Requirement: Using the material below, print the line that contains "a DFT input.", the line that contains "This one geometry", and every line in between, exactly and nothing else.

Exercise data:
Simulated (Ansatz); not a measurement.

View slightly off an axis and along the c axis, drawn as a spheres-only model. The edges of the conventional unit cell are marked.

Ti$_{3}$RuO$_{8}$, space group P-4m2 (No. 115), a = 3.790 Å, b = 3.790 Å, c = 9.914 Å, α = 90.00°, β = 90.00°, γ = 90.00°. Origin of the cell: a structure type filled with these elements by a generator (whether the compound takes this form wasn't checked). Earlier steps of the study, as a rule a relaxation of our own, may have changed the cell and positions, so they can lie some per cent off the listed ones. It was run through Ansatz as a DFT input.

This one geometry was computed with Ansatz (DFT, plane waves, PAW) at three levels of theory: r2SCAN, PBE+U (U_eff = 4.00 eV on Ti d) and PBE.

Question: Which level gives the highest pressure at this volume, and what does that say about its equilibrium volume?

Written answer:
Ti$_{3}$RuO$_{8}$, space group P-4m2 (No. 115), a = 3.790 Å, b = 3.790 Å, c = 9.914 Å, α = 90.00°, β = 90.00°, γ = 90.00°. Origin of the cell: a structure type filled with these elements by a generator (whether the compound takes this form wasn't checked). Earlier steps of the study, as a rule a relaxation of our own, may have changed the cell and positions, so they can lie some per cent off the listed ones. It was run through Ansatz as a DFT input.

This one geometry was computed with Ansatz (DFT, plane waves, PAW) at three levels of theory: r2SCAN, PBE+U (U_eff = 4.00 eV on Ti d) and PBE.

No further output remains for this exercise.